• _Work item_
All of the entries below are to be repeated word for word.

• _Records supplied_
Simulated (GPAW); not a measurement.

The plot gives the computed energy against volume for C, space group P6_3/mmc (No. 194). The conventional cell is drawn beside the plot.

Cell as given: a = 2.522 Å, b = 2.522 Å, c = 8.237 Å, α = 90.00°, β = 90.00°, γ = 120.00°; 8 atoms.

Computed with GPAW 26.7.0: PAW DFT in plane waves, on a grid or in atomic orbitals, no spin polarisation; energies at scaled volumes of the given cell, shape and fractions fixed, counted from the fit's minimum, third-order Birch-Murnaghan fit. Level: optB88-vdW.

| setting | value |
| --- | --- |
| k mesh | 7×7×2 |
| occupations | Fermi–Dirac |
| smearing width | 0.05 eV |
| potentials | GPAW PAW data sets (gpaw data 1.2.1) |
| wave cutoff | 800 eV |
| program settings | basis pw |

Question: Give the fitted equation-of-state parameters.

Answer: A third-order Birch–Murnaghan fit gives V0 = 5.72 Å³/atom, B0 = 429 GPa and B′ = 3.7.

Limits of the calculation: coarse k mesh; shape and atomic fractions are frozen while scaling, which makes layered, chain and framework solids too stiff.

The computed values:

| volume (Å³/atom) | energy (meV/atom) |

• _Your response_
Simulated (GPAW); not a measurement.

The plot gives the computed energy against volume for C, space group P6_3/mmc (No. 194). The conventional cell is drawn beside the plot.

Cell as given: a = 2.522 Å, b = 2.522 Å, c = 8.237 Å, α = 90.00°, β = 90.00°, γ = 120.00°; 8 atoms.

Computed with GPAW 26.7.0: PAW DFT in plane waves, on a grid or in atomic orbitals, no spin polarisation; energies at scaled volumes of the given cell, shape and fractions fixed, counted from the fit's minimum, third-order Birch-Murnaghan fit. Level: optB88-vdW.

| setting | value |
| --- | --- |
| k mesh | 7×7×2 |
| occupations | Fermi–Dirac |
| smearing width | 0.05 eV |
| potentials | GPAW PAW data sets (gpaw data 1.2.1) |
| wave cutoff | 800 eV |
| program settings | basis pw |

Question: Give the fitted equation-of-state parameters.

Answer: A third-order Birch–Murnaghan fit gives V0 = 5.72 Å³/atom, B0 = 429 GPa and B′ = 3.7.

Limits of the calculation: coarse k mesh; shape and atomic fractions are frozen while scaling, which makes layered, chain and framework solids too stiff.

The computed values:

| volume (Å³/atom) | energy (meV/atom) |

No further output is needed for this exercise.